EXTRACTED RECORDS section start

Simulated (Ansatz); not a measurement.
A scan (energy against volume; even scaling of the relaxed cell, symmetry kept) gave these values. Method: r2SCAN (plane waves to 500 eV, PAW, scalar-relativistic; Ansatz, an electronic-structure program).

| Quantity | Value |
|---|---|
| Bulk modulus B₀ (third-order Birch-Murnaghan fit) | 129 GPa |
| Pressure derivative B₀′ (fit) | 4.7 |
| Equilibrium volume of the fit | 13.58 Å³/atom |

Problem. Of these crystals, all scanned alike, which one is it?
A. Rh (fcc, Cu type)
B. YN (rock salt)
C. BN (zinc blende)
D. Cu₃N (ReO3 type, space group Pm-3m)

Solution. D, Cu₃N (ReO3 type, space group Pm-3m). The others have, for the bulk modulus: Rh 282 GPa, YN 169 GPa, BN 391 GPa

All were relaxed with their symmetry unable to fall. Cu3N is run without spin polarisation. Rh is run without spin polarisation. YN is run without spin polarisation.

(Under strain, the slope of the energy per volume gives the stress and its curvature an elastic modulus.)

EXTRACTED RECORDS section end

Write all of the data above again, exactly as given.

Simulated (Ansatz); not a measurement.
A scan (energy against volume; even scaling of the relaxed cell, symmetry kept) gave these values. Method: r2SCAN (plane waves to 500 eV, PAW, scalar-relativistic; Ansatz, an electronic-structure program).

| Quantity | Value |
|---|---|
| Bulk modulus B₀ (third-order Birch-Murnaghan fit) | 129 GPa |
| Pressure derivative B₀′ (fit) | 4.7 |
| Equilibrium volume of the fit | 13.58 Å³/atom |

Problem. Of these crystals, all scanned alike, which one is it?
A. Rh (fcc, Cu type)
B. YN (rock salt)
C. BN (zinc blende)
D. Cu₃N (ReO3 type, space group Pm-3m)

Solution. D, Cu₃N (ReO3 type, space group Pm-3m). The others have, for the bulk modulus: Rh 282 GPa, YN 169 GPa, BN 391 GPa

All were relaxed with their symmetry unable to fall. Cu3N is run without spin polarisation. Rh is run without spin polarisation. YN is run without spin polarisation.

(Under strain, the slope of the energy per volume gives the stress and its curvature an elastic modulus.)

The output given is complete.